====== Stored data

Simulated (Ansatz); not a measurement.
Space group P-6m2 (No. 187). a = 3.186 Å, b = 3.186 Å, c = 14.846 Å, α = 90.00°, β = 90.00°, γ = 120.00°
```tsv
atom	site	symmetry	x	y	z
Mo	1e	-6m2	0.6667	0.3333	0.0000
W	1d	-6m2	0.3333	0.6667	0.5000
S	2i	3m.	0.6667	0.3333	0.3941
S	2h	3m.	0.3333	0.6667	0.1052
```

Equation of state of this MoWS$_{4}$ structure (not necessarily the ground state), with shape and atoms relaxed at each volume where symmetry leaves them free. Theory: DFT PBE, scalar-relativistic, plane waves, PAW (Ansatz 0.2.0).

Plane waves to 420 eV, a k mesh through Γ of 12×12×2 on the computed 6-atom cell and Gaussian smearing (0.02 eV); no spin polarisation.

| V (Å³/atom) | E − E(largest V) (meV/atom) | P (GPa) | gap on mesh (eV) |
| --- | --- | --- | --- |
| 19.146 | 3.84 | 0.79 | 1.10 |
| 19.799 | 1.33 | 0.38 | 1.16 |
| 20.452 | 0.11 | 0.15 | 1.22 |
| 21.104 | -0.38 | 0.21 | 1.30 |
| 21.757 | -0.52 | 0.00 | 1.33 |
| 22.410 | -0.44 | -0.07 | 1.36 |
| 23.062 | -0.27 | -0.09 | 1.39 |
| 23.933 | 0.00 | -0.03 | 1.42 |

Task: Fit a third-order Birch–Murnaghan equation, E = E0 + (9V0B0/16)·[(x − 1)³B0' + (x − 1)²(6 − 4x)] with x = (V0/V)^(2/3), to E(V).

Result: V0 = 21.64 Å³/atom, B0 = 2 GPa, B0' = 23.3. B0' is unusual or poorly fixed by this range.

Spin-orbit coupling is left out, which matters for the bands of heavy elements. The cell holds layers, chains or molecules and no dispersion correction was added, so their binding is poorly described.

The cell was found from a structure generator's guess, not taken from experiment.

============

* **Work order**: Quote exactly the stretch of lines above that starts at the first one and ends at the line with "Spin-orbit coupling is", and nothing beyond it.

* **Result**:
Simulated (Ansatz); not a measurement.
Space group P-6m2 (No. 187). a = 3.186 Å, b = 3.186 Å, c = 14.846 Å, α = 90.00°, β = 90.00°, γ = 120.00°
```tsv
atom	site	symmetry	x	y	z
Mo	1e	-6m2	0.6667	0.3333	0.0000
W	1d	-6m2	0.3333	0.6667	0.5000
S	2i	3m.	0.6667	0.3333	0.3941
S	2h	3m.	0.3333	0.6667	0.1052
```

Equation of state of this MoWS$_{4}$ structure (not necessarily the ground state), with shape and atoms relaxed at each volume where symmetry leaves them free. Theory: DFT PBE, scalar-relativistic, plane waves, PAW (Ansatz 0.2.0).

Plane waves to 420 eV, a k mesh through Γ of 12×12×2 on the computed 6-atom cell and Gaussian smearing (0.02 eV); no spin polarisation.

| V (Å³/atom) | E − E(largest V) (meV/atom) | P (GPa) | gap on mesh (eV) |
| --- | --- | --- | --- |
| 19.146 | 3.84 | 0.79 | 1.10 |
| 19.799 | 1.33 | 0.38 | 1.16 |
| 20.452 | 0.11 | 0.15 | 1.22 |
| 21.104 | -0.38 | 0.21 | 1.30 |
| 21.757 | -0.52 | 0.00 | 1.33 |
| 22.410 | -0.44 | -0.07 | 1.36 |
| 23.062 | -0.27 | -0.09 | 1.39 |
| 23.933 | 0.00 | -0.03 | 1.42 |

Task: Fit a third-order Birch–Murnaghan equation, E = E0 + (9V0B0/16)·[(x − 1)³B0' + (x − 1)²(6 − 4x)] with x = (V0/V)^(2/3), to E(V).

Result: V0 = 21.64 Å³/atom, B0 = 2 GPa, B0' = 23.3. B0' is unusual or poorly fixed by this range.

Spin-orbit coupling is left out, which matters for the bands of heavy elements. The cell holds layers, chains or molecules and no dispersion correction was added, so their binding is poorly described.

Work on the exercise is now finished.